→ **WORK TASK**
Repeat only the lines below from the one containing "PBE: the HOMO" through the one containing "Do the functionals agree on the effect?", inclusive, exactly as written.

→ **ENTRIES PROVIDED**
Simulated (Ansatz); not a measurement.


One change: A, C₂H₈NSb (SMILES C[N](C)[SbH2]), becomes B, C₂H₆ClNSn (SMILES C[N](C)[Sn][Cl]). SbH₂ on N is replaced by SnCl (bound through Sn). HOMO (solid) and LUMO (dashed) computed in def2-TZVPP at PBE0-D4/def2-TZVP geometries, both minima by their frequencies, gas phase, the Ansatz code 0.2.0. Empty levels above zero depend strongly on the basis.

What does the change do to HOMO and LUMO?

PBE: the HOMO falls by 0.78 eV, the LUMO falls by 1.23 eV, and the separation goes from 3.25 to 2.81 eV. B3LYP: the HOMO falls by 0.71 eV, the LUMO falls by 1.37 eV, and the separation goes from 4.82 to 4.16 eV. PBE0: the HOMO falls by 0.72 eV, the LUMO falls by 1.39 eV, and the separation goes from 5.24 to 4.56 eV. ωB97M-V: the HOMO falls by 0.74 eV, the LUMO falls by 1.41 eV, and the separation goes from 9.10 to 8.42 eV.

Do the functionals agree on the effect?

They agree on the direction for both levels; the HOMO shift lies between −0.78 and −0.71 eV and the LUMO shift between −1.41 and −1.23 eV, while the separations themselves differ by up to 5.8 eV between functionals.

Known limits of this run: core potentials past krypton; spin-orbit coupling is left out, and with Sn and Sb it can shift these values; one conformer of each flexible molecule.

→ **EXERCISE OUTPUT**
PBE: the HOMO falls by 0.78 eV, the LUMO falls by 1.23 eV, and the separation goes from 3.25 to 2.81 eV. B3LYP: the HOMO falls by 0.71 eV, the LUMO falls by 1.37 eV, and the separation goes from 4.82 to 4.16 eV. PBE0: the HOMO falls by 0.72 eV, the LUMO falls by 1.39 eV, and the separation goes from 5.24 to 4.56 eV. ωB97M-V: the HOMO falls by 0.74 eV, the LUMO falls by 1.41 eV, and the separation goes from 9.10 to 8.42 eV.

Do the functionals agree on the effect?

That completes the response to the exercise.